Action item |
Transcribe exactly each line of the entries, from the opening line to the line with "Output of a", with both of those lines included.

* * * * * * *

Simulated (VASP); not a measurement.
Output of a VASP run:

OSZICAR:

* * * * * * *

Answer area |
Simulated (VASP); not a measurement.
Output of a VASP run:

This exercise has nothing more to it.